* **Assignment**
Your task is to output the entries below word for word.

<<<<

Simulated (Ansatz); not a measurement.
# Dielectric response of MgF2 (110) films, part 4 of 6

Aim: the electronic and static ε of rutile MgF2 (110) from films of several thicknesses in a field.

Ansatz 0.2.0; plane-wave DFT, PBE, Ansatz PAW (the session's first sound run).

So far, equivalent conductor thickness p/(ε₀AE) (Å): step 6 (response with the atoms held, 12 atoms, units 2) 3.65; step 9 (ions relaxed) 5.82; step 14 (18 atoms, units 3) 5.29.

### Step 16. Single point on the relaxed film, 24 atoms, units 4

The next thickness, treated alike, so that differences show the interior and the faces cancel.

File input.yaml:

>>>>

* **Your solution**
Simulated (Ansatz); not a measurement.
# Dielectric response of MgF2 (110) films, part 4 of 6

Aim: the electronic and static ε of rutile MgF2 (110) from films of several thicknesses in a field.

Ansatz 0.2.0; plane-wave DFT, PBE, Ansatz PAW (the session's first sound run).

So far, equivalent conductor thickness p/(ε₀AE) (Å): step 6 (response with the atoms held, 12 atoms, units 2) 3.65; step 9 (ions relaxed) 5.82; step 14 (18 atoms, units 3) 5.29.

### Step 16. Single point on the relaxed film, 24 atoms, units 4

The next thickness, treated alike, so that differences show the interior and the faces cancel.

File input.yaml:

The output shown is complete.